▶ **Dataset**
*** Block opens ***
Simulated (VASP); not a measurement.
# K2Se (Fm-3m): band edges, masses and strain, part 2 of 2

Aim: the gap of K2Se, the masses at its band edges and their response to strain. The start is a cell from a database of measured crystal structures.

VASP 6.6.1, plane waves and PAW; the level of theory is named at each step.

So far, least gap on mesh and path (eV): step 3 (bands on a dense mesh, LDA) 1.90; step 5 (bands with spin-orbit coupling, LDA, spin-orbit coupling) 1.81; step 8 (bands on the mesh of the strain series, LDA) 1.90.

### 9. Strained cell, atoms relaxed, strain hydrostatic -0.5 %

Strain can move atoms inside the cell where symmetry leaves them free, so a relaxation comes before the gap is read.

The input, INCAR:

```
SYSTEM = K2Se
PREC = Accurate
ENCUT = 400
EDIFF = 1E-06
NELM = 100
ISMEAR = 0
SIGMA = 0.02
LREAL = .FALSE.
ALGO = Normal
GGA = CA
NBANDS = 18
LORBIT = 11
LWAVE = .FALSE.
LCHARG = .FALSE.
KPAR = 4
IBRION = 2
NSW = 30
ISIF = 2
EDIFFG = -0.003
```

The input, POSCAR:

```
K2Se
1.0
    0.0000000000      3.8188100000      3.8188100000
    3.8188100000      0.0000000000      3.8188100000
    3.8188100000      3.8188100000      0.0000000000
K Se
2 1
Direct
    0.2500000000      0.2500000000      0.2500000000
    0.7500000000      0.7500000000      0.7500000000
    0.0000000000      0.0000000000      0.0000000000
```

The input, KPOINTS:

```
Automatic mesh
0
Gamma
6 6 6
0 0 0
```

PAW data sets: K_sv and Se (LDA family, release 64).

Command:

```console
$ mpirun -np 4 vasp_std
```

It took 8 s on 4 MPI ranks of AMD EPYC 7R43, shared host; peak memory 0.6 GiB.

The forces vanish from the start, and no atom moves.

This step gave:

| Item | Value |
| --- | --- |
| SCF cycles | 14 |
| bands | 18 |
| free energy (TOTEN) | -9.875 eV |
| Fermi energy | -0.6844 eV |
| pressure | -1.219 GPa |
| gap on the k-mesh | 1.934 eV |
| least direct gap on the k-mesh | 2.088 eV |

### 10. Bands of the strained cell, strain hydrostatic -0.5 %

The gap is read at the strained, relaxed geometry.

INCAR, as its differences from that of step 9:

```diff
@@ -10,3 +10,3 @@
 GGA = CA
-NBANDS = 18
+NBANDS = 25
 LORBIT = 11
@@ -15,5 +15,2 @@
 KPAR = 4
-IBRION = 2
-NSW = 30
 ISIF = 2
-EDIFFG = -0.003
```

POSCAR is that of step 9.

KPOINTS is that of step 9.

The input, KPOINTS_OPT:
*** Block closes ***

A verbatim transcription is required: the first line of the listing, the line containing "Aim: the gap", and every line between them.

▶ **Written reply**
Simulated (VASP); not a measurement.
# K2Se (Fm-3m): band edges, masses and strain, part 2 of 2

Aim: the gap of K2Se, the masses at its band edges and their response to strain. The start is a cell from a database of measured crystal structures.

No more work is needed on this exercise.